▽
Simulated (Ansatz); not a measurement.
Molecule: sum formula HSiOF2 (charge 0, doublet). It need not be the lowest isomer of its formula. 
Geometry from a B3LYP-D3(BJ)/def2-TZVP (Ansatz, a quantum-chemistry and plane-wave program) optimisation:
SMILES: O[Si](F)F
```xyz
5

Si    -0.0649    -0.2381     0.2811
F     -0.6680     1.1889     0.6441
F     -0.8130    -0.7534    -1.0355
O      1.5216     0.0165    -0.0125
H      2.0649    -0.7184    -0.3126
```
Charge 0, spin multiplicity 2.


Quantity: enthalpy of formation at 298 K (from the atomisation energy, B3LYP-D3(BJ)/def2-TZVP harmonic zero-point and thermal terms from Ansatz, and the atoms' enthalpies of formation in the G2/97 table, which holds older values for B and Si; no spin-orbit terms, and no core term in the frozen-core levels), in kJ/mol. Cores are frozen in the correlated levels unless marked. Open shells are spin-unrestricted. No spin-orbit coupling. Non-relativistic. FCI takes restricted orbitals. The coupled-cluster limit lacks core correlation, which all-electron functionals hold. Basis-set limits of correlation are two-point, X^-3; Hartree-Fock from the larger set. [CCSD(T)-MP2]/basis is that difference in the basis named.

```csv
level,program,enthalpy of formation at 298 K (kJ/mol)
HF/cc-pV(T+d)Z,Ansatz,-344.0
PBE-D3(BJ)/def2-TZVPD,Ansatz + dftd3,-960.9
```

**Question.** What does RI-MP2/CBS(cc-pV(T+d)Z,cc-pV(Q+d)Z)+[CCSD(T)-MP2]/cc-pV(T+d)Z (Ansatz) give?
△

Work request => Word for word, reproduce the listing above from its start up to and including the line that has "Charge 0, spin multiplicity 2.". Give only those lines.

Exercise solution =>
Simulated (Ansatz); not a measurement.
Molecule: sum formula HSiOF2 (charge 0, doublet). It need not be the lowest isomer of its formula. 
Geometry from a B3LYP-D3(BJ)/def2-TZVP (Ansatz, a quantum-chemistry and plane-wave program) optimisation:
SMILES: O[Si](F)F
```xyz
5

Si    -0.0649    -0.2381     0.2811
F     -0.6680     1.1889     0.6441
F     -0.8130    -0.7534    -1.0355
O      1.5216     0.0165    -0.0125
H      2.0649    -0.7184    -0.3126
```
Charge 0, spin multiplicity 2.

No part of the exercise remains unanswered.